ACTIVITY
Since only part of the material below is wanted, output exactly the lines from the one with "Functional | r2SCAN |" up to and including the one with "correction | yes |".

============================================================

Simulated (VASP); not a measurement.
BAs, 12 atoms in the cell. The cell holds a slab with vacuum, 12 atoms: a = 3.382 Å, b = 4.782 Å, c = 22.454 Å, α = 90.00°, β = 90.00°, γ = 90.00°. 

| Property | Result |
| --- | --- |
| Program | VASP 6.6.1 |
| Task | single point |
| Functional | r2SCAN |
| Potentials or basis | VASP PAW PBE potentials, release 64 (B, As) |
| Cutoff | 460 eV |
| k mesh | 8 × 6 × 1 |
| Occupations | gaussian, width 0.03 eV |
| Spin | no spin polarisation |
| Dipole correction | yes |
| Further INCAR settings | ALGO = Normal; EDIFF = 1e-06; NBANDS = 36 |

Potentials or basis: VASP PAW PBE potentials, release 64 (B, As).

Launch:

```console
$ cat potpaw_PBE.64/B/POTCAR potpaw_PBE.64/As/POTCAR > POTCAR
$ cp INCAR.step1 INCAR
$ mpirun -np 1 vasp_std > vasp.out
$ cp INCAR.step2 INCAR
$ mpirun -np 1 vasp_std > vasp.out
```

============================================================

RESPONSE
| Functional | r2SCAN |
| Potentials or basis | VASP PAW PBE potentials, release 64 (B, As) |
| Cutoff | 460 eV |
| k mesh | 8 × 6 × 1 |
| Occupations | gaussian, width 0.03 eV |
| Spin | no spin polarisation |
| Dipole correction | yes |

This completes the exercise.